**Data to examine**
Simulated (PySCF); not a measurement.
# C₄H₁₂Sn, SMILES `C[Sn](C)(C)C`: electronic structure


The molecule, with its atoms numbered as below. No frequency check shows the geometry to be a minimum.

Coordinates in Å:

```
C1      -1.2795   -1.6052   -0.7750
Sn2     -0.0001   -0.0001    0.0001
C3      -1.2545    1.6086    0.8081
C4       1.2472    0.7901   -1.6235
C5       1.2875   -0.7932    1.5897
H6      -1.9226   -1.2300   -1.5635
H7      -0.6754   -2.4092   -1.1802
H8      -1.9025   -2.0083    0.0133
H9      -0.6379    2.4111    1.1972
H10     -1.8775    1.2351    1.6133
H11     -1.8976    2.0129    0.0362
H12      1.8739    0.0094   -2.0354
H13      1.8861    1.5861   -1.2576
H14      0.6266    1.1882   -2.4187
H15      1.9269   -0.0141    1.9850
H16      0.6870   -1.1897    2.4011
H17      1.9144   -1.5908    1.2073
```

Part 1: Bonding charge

**Task item**
All records above must be returned exactly as they appear.

**Task output**
Simulated (PySCF); not a measurement.
# C₄H₁₂Sn, SMILES `C[Sn](C)(C)C`: electronic structure


The molecule, with its atoms numbered as below. No frequency check shows the geometry to be a minimum.

Coordinates in Å:

```
C1      -1.2795   -1.6052   -0.7750
Sn2     -0.0001   -0.0001    0.0001
C3      -1.2545    1.6086    0.8081
C4       1.2472    0.7901   -1.6235
C5       1.2875   -0.7932    1.5897
H6      -1.9226   -1.2300   -1.5635
H7      -0.6754   -2.4092   -1.1802
H8      -1.9025   -2.0083    0.0133
H9      -0.6379    2.4111    1.1972
H10     -1.8775    1.2351    1.6133
H11     -1.8976    2.0129    0.0362
H12      1.8739    0.0094   -2.0354
H13      1.8861    1.5861   -1.2576
H14      0.6266    1.1882   -2.4187
H15      1.9269   -0.0141    1.9850
H16      0.6870   -1.1897    2.4011
H17      1.9144   -1.5908    1.2073
```

Part 1: Bonding charge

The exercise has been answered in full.